*REQUIRED ACTION*:
All lines before the one containing "12, to 0.1 Å).", plus that line itself, are to be printed exactly as they appear below.

*SUPPLIED MATERIAL*:
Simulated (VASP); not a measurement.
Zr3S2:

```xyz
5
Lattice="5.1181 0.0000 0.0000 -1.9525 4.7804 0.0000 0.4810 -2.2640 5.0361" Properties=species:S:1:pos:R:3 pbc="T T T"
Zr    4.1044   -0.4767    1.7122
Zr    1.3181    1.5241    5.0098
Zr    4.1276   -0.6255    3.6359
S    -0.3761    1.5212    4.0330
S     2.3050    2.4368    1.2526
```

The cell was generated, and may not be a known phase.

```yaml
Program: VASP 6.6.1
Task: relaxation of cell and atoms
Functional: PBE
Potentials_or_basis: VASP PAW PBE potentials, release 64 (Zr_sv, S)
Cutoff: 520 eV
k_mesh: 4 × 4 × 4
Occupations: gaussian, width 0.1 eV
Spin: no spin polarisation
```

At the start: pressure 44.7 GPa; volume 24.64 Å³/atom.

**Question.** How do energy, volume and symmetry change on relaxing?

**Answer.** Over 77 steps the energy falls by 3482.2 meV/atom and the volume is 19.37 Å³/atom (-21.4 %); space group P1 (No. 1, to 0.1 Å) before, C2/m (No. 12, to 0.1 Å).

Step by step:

*YOUR RESPONSE*:
Simulated (VASP); not a measurement.
Zr3S2:

```xyz
5
Lattice="5.1181 0.0000 0.0000 -1.9525 4.7804 0.0000 0.4810 -2.2640 5.0361" Properties=species:S:1:pos:R:3 pbc="T T T"
Zr    4.1044   -0.4767    1.7122
Zr    1.3181    1.5241    5.0098
Zr    4.1276   -0.6255    3.6359
S    -0.3761    1.5212    4.0330
S     2.3050    2.4368    1.2526
```

The cell was generated, and may not be a known phase.

```yaml
Program: VASP 6.6.1
Task: relaxation of cell and atoms
Functional: PBE
Potentials_or_basis: VASP PAW PBE potentials, release 64 (Zr_sv, S)
Cutoff: 520 eV
k_mesh: 4 × 4 × 4
Occupations: gaussian, width 0.1 eV
Spin: no spin polarisation
```

At the start: pressure 44.7 GPa; volume 24.64 Å³/atom.

**Question.** How do energy, volume and symmetry change on relaxing?

**Answer.** Over 77 steps the energy falls by 3482.2 meV/atom and the volume is 19.37 Å³/atom (-21.4 %); space group P1 (No. 1, to 0.1 Å) before, C2/m (No. 12, to 0.1 Å).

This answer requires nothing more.